BEGIN Source material

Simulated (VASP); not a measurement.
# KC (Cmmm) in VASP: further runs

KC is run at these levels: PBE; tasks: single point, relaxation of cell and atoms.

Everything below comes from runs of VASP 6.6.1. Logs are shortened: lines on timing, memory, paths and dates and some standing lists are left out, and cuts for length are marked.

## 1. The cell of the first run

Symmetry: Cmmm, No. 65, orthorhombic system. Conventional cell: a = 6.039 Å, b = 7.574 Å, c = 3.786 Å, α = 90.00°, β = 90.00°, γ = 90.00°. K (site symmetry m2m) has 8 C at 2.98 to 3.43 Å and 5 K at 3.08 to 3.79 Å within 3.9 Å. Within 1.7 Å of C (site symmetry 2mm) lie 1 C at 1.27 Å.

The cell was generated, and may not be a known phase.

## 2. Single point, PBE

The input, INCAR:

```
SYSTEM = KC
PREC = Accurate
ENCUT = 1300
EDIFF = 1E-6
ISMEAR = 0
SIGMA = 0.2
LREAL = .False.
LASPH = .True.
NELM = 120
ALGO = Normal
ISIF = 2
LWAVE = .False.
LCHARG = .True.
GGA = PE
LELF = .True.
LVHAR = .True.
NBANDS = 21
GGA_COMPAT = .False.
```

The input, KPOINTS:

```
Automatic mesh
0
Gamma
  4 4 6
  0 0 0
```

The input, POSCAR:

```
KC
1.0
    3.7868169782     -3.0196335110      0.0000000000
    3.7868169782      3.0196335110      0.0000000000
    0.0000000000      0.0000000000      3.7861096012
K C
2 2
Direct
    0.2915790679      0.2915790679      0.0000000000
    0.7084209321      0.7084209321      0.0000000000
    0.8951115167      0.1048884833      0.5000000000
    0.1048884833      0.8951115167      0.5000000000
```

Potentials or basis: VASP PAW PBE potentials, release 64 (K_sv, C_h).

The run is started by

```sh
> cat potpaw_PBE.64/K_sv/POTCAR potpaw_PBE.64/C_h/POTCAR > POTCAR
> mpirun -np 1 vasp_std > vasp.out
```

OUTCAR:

END Source material

Work instruction:
From the records above, transcribe exactly the run of lines that opens with the line holding "KC is run at" and closes with the line holding "## 1. The cell of the first run", both included.

Answer area:
KC is run at these levels: PBE; tasks: single point, relaxation of cell and atoms.

Everything below comes from runs of VASP 6.6.1. Logs are shortened: lines on timing, memory, paths and dates and some standing lists are left out, and cuts for length are marked.

## 1. The cell of the first run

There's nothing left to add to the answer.